_Exercise:_ The required output is every entry below, copied exactly.

_Extracted information:_
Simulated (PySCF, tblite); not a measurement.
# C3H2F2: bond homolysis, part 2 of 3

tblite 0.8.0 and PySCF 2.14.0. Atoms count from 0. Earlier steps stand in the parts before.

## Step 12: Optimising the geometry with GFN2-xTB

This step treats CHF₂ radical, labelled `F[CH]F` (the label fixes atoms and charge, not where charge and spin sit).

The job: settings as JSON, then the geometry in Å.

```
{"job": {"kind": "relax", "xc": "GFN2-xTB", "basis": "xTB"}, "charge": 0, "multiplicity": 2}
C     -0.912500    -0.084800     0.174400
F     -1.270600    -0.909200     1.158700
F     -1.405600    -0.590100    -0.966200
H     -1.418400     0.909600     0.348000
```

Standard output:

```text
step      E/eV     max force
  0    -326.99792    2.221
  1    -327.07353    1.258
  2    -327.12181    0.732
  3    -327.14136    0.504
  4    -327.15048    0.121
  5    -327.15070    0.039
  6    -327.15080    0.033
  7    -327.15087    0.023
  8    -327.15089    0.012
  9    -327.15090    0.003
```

_Answer box:_
Simulated (PySCF, tblite); not a measurement.
# C3H2F2: bond homolysis, part 2 of 3

tblite 0.8.0 and PySCF 2.14.0. Atoms count from 0. Earlier steps stand in the parts before.

## Step 12: Optimising the geometry with GFN2-xTB

This step treats CHF₂ radical, labelled `F[CH]F` (the label fixes atoms and charge, not where charge and spin sit).

The job: settings as JSON, then the geometry in Å.

```
{"job": {"kind": "relax", "xc": "GFN2-xTB", "basis": "xTB"}, "charge": 0, "multiplicity": 2}
C     -0.912500    -0.084800     0.174400
F     -1.270600    -0.909200     1.158700
F     -1.405600    -0.590100    -0.966200
H     -1.418400     0.909600     0.348000
```

Standard output:

```text
step      E/eV     max force
  0    -326.99792    2.221
  1    -327.07353    1.258
  2    -327.12181    0.732
  3    -327.14136    0.504
  4    -327.15048    0.121
  5    -327.15070    0.039
  6    -327.15080    0.033
  7    -327.15087    0.023
  8    -327.15089    0.012
  9    -327.15090    0.003
```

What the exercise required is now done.